• Task item: Nothing in the data may be altered; copy it all exactly.

• Input data:
- Opening Delimiter -

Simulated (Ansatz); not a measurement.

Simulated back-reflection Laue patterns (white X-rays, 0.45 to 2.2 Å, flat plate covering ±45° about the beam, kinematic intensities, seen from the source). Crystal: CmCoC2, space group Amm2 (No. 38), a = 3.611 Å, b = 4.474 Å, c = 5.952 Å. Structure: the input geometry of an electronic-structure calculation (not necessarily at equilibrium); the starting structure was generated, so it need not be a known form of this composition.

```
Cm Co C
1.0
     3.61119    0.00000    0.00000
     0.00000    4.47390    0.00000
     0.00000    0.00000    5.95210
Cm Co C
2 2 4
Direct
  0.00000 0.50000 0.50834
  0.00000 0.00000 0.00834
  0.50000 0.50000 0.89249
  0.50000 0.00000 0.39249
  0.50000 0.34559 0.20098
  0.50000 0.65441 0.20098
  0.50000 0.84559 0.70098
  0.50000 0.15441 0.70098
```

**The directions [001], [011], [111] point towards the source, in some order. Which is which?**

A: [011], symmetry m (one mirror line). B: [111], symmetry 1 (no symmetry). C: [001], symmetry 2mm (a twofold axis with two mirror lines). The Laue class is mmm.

- Closing Delimiter -

• Exercise output:
Simulated (Ansatz); not a measurement.

Simulated back-reflection Laue patterns (white X-rays, 0.45 to 2.2 Å, flat plate covering ±45° about the beam, kinematic intensities, seen from the source). Crystal: CmCoC2, space group Amm2 (No. 38), a = 3.611 Å, b = 4.474 Å, c = 5.952 Å. Structure: the input geometry of an electronic-structure calculation (not necessarily at equilibrium); the starting structure was generated, so it need not be a known form of this composition.

```
Cm Co C
1.0
     3.61119    0.00000    0.00000
     0.00000    4.47390    0.00000
     0.00000    0.00000    5.95210
Cm Co C
2 2 4
Direct
  0.00000 0.50000 0.50834
  0.00000 0.00000 0.00834
  0.50000 0.50000 0.89249
  0.50000 0.00000 0.39249
  0.50000 0.34559 0.20098
  0.50000 0.65441 0.20098
  0.50000 0.84559 0.70098
  0.50000 0.15441 0.70098
```

**The directions [001], [011], [111] point towards the source, in some order. Which is which?**

A: [011], symmetry m (one mirror line). B: [111], symmetry 1 (no symmetry). C: [001], symmetry 2mm (a twofold axis with two mirror lines). The Laue class is mmm.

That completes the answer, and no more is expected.